**Dataset entries**.
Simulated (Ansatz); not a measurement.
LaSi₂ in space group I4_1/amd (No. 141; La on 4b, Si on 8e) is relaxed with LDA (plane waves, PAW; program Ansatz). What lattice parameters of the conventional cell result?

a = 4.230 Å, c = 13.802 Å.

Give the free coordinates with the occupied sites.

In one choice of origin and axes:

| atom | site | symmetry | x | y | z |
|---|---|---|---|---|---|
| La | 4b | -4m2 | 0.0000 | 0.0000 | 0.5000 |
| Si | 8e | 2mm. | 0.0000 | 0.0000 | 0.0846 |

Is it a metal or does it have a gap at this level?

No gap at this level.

**Task item**. Set down each entry from above once more, exactly as written.

**Reply**.
Simulated (Ansatz); not a measurement.
LaSi₂ in space group I4_1/amd (No. 141; La on 4b, Si on 8e) is relaxed with LDA (plane waves, PAW; program Ansatz). What lattice parameters of the conventional cell result?

a = 4.230 Å, c = 13.802 Å.

Give the free coordinates with the occupied sites.

In one choice of origin and axes:

| atom | site | symmetry | x | y | z |
|---|---|---|---|---|---|
| La | 4b | -4m2 | 0.0000 | 0.0000 | 0.5000 |
| Si | 8e | 2mm. | 0.0000 | 0.0000 | 0.0846 |

Is it a metal or does it have a gap at this level?

No gap at this level.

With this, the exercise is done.